TASK ITEM:
Would you copy the material below word for word, beginning with its first line and ending with the line that contains "Problem. What will"?

Start of Block

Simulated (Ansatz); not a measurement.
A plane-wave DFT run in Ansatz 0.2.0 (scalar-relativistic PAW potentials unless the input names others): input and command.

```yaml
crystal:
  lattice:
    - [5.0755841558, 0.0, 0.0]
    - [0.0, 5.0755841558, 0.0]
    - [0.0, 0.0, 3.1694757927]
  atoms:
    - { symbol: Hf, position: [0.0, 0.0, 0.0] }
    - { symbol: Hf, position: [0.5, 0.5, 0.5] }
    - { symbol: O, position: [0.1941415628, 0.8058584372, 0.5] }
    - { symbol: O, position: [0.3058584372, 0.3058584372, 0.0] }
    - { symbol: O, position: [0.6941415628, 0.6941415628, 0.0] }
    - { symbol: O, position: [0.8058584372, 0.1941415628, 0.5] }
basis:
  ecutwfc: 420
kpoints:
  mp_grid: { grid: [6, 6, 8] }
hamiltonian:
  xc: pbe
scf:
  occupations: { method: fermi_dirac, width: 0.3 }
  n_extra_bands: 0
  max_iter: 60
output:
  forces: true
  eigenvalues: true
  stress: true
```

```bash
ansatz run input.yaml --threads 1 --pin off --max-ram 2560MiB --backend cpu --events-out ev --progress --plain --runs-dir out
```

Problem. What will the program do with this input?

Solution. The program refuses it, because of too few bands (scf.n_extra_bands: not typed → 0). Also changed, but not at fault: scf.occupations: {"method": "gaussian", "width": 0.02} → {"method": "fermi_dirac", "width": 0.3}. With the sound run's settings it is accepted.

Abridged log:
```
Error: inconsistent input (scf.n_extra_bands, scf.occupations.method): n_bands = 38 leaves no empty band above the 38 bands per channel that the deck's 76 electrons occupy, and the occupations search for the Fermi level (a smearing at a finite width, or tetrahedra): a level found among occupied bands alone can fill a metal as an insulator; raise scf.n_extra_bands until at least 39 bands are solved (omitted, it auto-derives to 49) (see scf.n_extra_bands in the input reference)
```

End of Block

TASK RESPONSE:
Simulated (Ansatz); not a measurement.
A plane-wave DFT run in Ansatz 0.2.0 (scalar-relativistic PAW potentials unless the input names others): input and command.

```yaml
crystal:
  lattice:
    - [5.0755841558, 0.0, 0.0]
    - [0.0, 5.0755841558, 0.0]
    - [0.0, 0.0, 3.1694757927]
  atoms:
    - { symbol: Hf, position: [0.0, 0.0, 0.0] }
    - { symbol: Hf, position: [0.5, 0.5, 0.5] }
    - { symbol: O, position: [0.1941415628, 0.8058584372, 0.5] }
    - { symbol: O, position: [0.3058584372, 0.3058584372, 0.0] }
    - { symbol: O, position: [0.6941415628, 0.6941415628, 0.0] }
    - { symbol: O, position: [0.8058584372, 0.1941415628, 0.5] }
basis:
  ecutwfc: 420
kpoints:
  mp_grid: { grid: [6, 6, 8] }
hamiltonian:
  xc: pbe
scf:
  occupations: { method: fermi_dirac, width: 0.3 }
  n_extra_bands: 0
  max_iter: 60
output:
  forces: true
  eigenvalues: true
  stress: true
```

```bash
ansatz run input.yaml --threads 1 --pin off --max-ram 2560MiB --backend cpu --events-out ev --progress --plain --runs-dir out
```

Problem. What will the program do with this input?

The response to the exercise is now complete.